> _Requirement_:
All records after this line are to be returned verbatim.

───── Data

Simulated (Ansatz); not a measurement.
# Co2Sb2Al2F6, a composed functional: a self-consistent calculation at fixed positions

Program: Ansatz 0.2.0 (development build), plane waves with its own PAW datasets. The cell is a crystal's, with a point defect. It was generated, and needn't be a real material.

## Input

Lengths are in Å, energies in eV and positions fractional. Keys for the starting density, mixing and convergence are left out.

──────────

> _Task output_:
Simulated (Ansatz); not a measurement.
# Co2Sb2Al2F6, a composed functional: a self-consistent calculation at fixed positions

Program: Ansatz 0.2.0 (development build), plane waves with its own PAW datasets. The cell is a crystal's, with a point defect. It was generated, and needn't be a real material.

## Input

Lengths are in Å, energies in eV and positions fractional. Keys for the starting density, mixing and convergence are left out.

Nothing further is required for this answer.